WORK REQUEST:
From the line with "Plane waves to" to the line with "Question: What does the relaxation give?", retype every line exactly, including those two, and leave out the rest of the data below.

────────
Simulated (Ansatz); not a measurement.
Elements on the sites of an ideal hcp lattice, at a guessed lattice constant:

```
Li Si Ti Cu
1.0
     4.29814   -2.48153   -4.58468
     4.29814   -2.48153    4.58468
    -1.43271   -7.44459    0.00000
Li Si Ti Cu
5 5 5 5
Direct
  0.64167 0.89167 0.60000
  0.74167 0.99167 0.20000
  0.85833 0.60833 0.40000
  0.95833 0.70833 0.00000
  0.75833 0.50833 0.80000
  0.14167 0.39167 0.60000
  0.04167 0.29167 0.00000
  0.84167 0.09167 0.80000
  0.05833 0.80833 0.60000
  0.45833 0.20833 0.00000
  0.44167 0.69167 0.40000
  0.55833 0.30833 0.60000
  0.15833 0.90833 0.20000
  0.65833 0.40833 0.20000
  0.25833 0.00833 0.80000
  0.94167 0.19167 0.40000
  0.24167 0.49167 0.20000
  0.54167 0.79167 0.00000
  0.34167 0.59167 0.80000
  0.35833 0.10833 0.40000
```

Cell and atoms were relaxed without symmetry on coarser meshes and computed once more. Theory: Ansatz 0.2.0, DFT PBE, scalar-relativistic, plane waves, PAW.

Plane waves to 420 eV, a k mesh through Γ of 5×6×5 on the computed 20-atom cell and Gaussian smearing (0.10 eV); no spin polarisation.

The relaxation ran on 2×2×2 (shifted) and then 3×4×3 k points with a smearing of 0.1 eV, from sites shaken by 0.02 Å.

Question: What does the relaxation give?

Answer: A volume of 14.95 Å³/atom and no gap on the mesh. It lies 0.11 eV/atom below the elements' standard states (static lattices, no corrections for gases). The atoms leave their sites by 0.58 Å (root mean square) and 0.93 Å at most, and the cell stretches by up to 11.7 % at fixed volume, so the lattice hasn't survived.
────────

WORKED SOLUTION:
Plane waves to 420 eV, a k mesh through Γ of 5×6×5 on the computed 20-atom cell and Gaussian smearing (0.10 eV); no spin polarisation.

The relaxation ran on 2×2×2 (shifted) and then 3×4×3 k points with a smearing of 0.1 eV, from sites shaken by 0.02 Å.

Question: What does the relaxation give?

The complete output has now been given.